**Activity**
All the entries that follow must be written out again exactly.

**Data listing**
****************************************

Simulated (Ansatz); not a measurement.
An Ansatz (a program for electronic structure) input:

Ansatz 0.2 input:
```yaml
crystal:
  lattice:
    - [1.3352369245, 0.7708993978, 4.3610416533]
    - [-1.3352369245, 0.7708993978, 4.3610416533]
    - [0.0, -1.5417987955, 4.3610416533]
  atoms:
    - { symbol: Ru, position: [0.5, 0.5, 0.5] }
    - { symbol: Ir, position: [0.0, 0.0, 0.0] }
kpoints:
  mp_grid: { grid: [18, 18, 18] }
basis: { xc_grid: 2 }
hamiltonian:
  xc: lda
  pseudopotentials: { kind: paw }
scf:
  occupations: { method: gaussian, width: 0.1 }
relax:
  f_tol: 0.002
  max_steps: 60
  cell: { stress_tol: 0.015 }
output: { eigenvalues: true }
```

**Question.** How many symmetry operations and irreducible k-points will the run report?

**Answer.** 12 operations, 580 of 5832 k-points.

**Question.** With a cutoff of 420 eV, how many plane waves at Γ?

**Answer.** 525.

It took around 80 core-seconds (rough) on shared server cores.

****************************************

**Exercise answer**
Simulated (Ansatz); not a measurement.
An Ansatz (a program for electronic structure) input:

Ansatz 0.2 input:
```yaml
crystal:
  lattice:
    - [1.3352369245, 0.7708993978, 4.3610416533]
    - [-1.3352369245, 0.7708993978, 4.3610416533]
    - [0.0, -1.5417987955, 4.3610416533]
  atoms:
    - { symbol: Ru, position: [0.5, 0.5, 0.5] }
    - { symbol: Ir, position: [0.0, 0.0, 0.0] }
kpoints:
  mp_grid: { grid: [18, 18, 18] }
basis: { xc_grid: 2 }
hamiltonian:
  xc: lda
  pseudopotentials: { kind: paw }
scf:
  occupations: { method: gaussian, width: 0.1 }
relax:
  f_tol: 0.002
  max_steps: 60
  cell: { stress_tol: 0.015 }
output: { eigenvalues: true }
```

**Question.** How many symmetry operations and irreducible k-points will the run report?

**Answer.** 12 operations, 580 of 5832 k-points.

**Question.** With a cutoff of 420 eV, how many plane waves at Γ?

**Answer.** 525.

It took around 80 core-seconds (rough) on shared server cores.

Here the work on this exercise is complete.